──────────
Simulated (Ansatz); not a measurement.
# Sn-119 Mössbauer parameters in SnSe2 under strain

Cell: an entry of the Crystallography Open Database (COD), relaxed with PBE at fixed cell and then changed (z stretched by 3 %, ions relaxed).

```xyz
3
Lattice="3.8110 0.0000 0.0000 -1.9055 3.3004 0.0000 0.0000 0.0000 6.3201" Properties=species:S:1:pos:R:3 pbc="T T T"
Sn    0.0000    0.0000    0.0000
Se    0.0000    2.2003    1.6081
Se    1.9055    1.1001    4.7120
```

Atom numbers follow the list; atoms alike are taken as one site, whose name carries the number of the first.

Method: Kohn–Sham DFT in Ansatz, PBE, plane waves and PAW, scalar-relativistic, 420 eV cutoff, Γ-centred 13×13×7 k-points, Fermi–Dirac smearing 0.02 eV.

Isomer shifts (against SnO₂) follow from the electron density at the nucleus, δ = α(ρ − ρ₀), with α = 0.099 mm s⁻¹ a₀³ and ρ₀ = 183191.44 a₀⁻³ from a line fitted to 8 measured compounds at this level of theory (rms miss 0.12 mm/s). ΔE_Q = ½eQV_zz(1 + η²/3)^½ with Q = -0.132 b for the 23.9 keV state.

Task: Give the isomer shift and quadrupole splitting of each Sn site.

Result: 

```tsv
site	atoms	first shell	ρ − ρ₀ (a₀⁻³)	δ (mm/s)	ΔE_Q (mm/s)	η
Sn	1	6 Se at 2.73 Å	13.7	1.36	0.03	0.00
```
──────────

TASK ITEM: Each record above needs to be written out exactly, with nothing left out.

EXERCISE OUTPUT:
Simulated (Ansatz); not a measurement.
# Sn-119 Mössbauer parameters in SnSe2 under strain

Cell: an entry of the Crystallography Open Database (COD), relaxed with PBE at fixed cell and then changed (z stretched by 3 %, ions relaxed).

```xyz
3
Lattice="3.8110 0.0000 0.0000 -1.9055 3.3004 0.0000 0.0000 0.0000 6.3201" Properties=species:S:1:pos:R:3 pbc="T T T"
Sn    0.0000    0.0000    0.0000
Se    0.0000    2.2003    1.6081
Se    1.9055    1.1001    4.7120
```

Atom numbers follow the list; atoms alike are taken as one site, whose name carries the number of the first.

Method: Kohn–Sham DFT in Ansatz, PBE, plane waves and PAW, scalar-relativistic, 420 eV cutoff, Γ-centred 13×13×7 k-points, Fermi–Dirac smearing 0.02 eV.

Isomer shifts (against SnO₂) follow from the electron density at the nucleus, δ = α(ρ − ρ₀), with α = 0.099 mm s⁻¹ a₀³ and ρ₀ = 183191.44 a₀⁻³ from a line fitted to 8 measured compounds at this level of theory (rms miss 0.12 mm/s). ΔE_Q = ½eQV_zz(1 + η²/3)^½ with Q = -0.132 b for the 23.9 keV state.

Task: Give the isomer shift and quadrupole splitting of each Sn site.

Result: 

```tsv
site	atoms	first shell	ρ − ρ₀ (a₀⁻³)	δ (mm/s)	ΔE_Q (mm/s)	η
Sn	1	6 Se at 2.73 Å	13.7	1.36	0.03	0.00
```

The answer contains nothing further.